(Beginning of AVAILABLE DATA)
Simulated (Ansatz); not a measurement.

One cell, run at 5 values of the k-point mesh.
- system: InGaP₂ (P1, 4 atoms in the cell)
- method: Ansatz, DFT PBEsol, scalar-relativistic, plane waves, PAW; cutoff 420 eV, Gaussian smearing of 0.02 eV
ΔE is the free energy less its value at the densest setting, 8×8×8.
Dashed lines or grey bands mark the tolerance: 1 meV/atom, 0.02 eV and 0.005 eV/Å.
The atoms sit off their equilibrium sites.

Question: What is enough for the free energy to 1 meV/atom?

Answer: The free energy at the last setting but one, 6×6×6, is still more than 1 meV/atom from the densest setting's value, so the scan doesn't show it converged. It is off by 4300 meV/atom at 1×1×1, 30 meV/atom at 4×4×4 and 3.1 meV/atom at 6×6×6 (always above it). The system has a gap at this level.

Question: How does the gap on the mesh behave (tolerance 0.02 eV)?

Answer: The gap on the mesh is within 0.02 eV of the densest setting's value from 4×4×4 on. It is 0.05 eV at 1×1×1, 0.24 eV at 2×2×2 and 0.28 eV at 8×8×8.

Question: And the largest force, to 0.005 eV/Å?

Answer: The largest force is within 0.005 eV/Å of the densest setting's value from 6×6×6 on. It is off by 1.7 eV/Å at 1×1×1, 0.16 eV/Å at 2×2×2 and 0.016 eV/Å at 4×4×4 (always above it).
(End of AVAILABLE DATA)

Extract, please, the lines from the start of the entries above through the one with "ΔE is the free", both included, reproducing each exactly and adding nothing.

- [ANSWER SECTION]
Simulated (Ansatz); not a measurement.

One cell, run at 5 values of the k-point mesh.
- system: InGaP₂ (P1, 4 atoms in the cell)
- method: Ansatz, DFT PBEsol, scalar-relativistic, plane waves, PAW; cutoff 420 eV, Gaussian smearing of 0.02 eV
ΔE is the free energy less its value at the densest setting, 8×8×8.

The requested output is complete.